Information given START
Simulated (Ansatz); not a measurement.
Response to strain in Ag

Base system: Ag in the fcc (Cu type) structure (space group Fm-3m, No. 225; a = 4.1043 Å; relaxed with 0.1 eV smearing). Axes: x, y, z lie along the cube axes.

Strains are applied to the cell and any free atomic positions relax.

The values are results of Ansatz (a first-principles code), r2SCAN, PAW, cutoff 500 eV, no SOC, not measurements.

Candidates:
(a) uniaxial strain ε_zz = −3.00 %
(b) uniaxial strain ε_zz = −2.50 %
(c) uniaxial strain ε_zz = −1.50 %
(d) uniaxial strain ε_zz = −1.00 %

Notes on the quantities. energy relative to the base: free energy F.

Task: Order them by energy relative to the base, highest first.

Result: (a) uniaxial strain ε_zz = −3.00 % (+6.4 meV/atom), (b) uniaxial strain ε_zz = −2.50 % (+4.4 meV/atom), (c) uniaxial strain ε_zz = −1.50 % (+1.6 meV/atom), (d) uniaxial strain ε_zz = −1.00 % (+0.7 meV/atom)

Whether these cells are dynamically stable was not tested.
Information given END

### Requirement
Begin with the line that has "Notes on the" in the listing above and end after the line that has "Result: (a) uniaxial"; output those lines exactly.

### Exercise response
Notes on the quantities. energy relative to the base: free energy F.

Task: Order them by energy relative to the base, highest first.

Result: (a) uniaxial strain ε_zz = −3.00 % (+6.4 meV/atom), (b) uniaxial strain ε_zz = −2.50 % (+4.4 meV/atom), (c) uniaxial strain ε_zz = −1.50 % (+1.6 meV/atom), (d) uniaxial strain ε_zz = −1.00 % (+0.7 meV/atom)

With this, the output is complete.